§ Requirement: These records must be written out again exactly.

§ Information given:
::::::::

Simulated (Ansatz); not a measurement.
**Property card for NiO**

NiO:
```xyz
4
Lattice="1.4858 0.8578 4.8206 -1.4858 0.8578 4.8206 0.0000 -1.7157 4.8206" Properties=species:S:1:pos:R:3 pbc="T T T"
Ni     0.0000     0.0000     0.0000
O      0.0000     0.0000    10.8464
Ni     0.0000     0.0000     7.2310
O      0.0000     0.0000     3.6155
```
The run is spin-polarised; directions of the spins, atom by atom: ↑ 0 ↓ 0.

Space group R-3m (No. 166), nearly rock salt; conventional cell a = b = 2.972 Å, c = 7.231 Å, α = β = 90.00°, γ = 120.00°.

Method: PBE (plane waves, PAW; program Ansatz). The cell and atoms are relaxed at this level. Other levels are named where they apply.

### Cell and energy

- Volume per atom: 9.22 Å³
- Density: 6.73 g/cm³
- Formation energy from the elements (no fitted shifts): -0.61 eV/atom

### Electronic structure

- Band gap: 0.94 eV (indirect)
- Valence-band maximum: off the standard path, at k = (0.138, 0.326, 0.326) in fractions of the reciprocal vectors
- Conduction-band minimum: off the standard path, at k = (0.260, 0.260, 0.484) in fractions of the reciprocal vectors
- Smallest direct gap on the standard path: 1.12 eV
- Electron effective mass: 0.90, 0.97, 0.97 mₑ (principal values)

::::::::

§ Exercise response:
Simulated (Ansatz); not a measurement.
**Property card for NiO**

NiO:
```xyz
4
Lattice="1.4858 0.8578 4.8206 -1.4858 0.8578 4.8206 0.0000 -1.7157 4.8206" Properties=species:S:1:pos:R:3 pbc="T T T"
Ni     0.0000     0.0000     0.0000
O      0.0000     0.0000    10.8464
Ni     0.0000     0.0000     7.2310
O      0.0000     0.0000     3.6155
```
The run is spin-polarised; directions of the spins, atom by atom: ↑ 0 ↓ 0.

Space group R-3m (No. 166), nearly rock salt; conventional cell a = b = 2.972 Å, c = 7.231 Å, α = β = 90.00°, γ = 120.00°.

Method: PBE (plane waves, PAW; program Ansatz). The cell and atoms are relaxed at this level. Other levels are named where they apply.

### Cell and energy

- Volume per atom: 9.22 Å³
- Density: 6.73 g/cm³
- Formation energy from the elements (no fitted shifts): -0.61 eV/atom

### Electronic structure

- Band gap: 0.94 eV (indirect)
- Valence-band maximum: off the standard path, at k = (0.138, 0.326, 0.326) in fractions of the reciprocal vectors
- Conduction-band minimum: off the standard path, at k = (0.260, 0.260, 0.484) in fractions of the reciprocal vectors
- Smallest direct gap on the standard path: 1.12 eV
- Electron effective mass: 0.90, 0.97, 0.97 mₑ (principal values)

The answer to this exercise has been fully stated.